Give the records again in full, exactly as they are.

SOURCE DATA below:

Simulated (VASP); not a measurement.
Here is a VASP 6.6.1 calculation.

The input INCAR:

End of SOURCE DATA.

WRITTEN ANSWER:
Simulated (VASP); not a measurement.
Here is a VASP 6.6.1 calculation.

The input INCAR:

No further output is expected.